Required action> Repeat the data that follows, keeping every character intact.

Record extracts>
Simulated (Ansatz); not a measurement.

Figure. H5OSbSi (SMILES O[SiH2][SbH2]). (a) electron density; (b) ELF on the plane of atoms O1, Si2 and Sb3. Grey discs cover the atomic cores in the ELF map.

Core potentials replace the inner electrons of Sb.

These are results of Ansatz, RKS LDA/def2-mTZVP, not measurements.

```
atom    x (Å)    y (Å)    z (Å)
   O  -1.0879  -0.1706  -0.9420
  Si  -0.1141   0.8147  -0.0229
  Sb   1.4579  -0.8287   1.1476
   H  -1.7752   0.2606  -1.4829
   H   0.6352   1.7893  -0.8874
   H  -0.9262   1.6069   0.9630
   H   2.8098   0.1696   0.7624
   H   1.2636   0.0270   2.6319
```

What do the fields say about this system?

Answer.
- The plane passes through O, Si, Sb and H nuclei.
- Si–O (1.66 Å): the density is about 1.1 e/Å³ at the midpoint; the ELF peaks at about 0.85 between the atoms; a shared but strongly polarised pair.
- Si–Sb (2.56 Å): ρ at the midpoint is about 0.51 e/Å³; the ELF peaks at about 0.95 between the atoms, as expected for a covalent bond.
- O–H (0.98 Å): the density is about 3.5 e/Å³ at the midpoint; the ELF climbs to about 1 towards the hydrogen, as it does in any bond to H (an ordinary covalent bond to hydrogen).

Task result>
Simulated (Ansatz); not a measurement.

Figure. H5OSbSi (SMILES O[SiH2][SbH2]). (a) electron density; (b) ELF on the plane of atoms O1, Si2 and Sb3. Grey discs cover the atomic cores in the ELF map.

Core potentials replace the inner electrons of Sb.

These are results of Ansatz, RKS LDA/def2-mTZVP, not measurements.

```
atom    x (Å)    y (Å)    z (Å)
   O  -1.0879  -0.1706  -0.9420
  Si  -0.1141   0.8147  -0.0229
  Sb   1.4579  -0.8287   1.1476
   H  -1.7752   0.2606  -1.4829
   H   0.6352   1.7893  -0.8874
   H  -0.9262   1.6069   0.9630
   H   2.8098   0.1696   0.7624
   H   1.2636   0.0270   2.6319
```

What do the fields say about this system?

Answer.
- The plane passes through O, Si, Sb and H nuclei.
- Si–O (1.66 Å): the density is about 1.1 e/Å³ at the midpoint; the ELF peaks at about 0.85 between the atoms; a shared but strongly polarised pair.
- Si–Sb (2.56 Å): ρ at the midpoint is about 0.51 e/Å³; the ELF peaks at about 0.95 between the atoms, as expected for a covalent bond.
- O–H (0.98 Å): the density is about 3.5 e/Å³ at the midpoint; the ELF climbs to about 1 towards the hydrogen, as it does in any bond to H (an ordinary covalent bond to hydrogen).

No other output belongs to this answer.